## Work request
Output the data below in full, byte for byte. Nothing may differ.

---------------
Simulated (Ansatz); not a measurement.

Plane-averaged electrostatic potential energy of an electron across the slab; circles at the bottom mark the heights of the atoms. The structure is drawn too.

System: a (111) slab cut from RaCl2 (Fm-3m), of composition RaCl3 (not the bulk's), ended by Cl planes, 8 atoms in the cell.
---------------

## Written reply
Simulated (Ansatz); not a measurement.

Plane-averaged electrostatic potential energy of an electron across the slab; circles at the bottom mark the heights of the atoms. The structure is drawn too.

System: a (111) slab cut from RaCl2 (Fm-3m), of composition RaCl3 (not the bulk's), ended by Cl planes, 8 atoms in the cell.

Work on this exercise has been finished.